Please retype the listing below exactly, from its opening line through the line where "# BRh₂ in Ansatz, vacancy" appears.

> [MATERIAL SHOWN]:
=== Begin Enclosure ===

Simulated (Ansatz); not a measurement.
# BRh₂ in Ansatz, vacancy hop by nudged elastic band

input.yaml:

=== End Enclosure ===

> [WORKED SOLUTION]:
Simulated (Ansatz); not a measurement.
# BRh₂ in Ansatz, vacancy hop by nudged elastic band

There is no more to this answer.